(SUPPLIED DATA Opens)

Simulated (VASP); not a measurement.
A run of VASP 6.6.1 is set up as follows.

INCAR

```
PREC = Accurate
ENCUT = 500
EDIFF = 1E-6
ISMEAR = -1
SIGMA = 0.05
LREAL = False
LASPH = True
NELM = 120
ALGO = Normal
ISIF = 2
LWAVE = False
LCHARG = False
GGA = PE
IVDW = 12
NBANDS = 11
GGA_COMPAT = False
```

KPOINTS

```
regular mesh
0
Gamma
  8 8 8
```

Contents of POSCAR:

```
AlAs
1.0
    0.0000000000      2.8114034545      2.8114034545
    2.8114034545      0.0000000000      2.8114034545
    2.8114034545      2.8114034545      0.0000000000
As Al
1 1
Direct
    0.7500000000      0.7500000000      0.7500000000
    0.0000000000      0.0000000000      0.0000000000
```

(SUPPLIED DATA Closes)

Give back the material above exactly as it was given.

PROBLEM SOLUTION
Simulated (VASP); not a measurement.
A run of VASP 6.6.1 is set up as follows.

INCAR

```
PREC = Accurate
ENCUT = 500
EDIFF = 1E-6
ISMEAR = -1
SIGMA = 0.05
LREAL = False
LASPH = True
NELM = 120
ALGO = Normal
ISIF = 2
LWAVE = False
LCHARG = False
GGA = PE
IVDW = 12
NBANDS = 11
GGA_COMPAT = False
```

KPOINTS

```
regular mesh
0
Gamma
  8 8 8
```

Contents of POSCAR:

```
AlAs
1.0
    0.0000000000      2.8114034545      2.8114034545
    2.8114034545      0.0000000000      2.8114034545
    2.8114034545      2.8114034545      0.0000000000
As Al
1 1
Direct
    0.7500000000      0.7500000000      0.7500000000
    0.0000000000      0.0000000000      0.0000000000
```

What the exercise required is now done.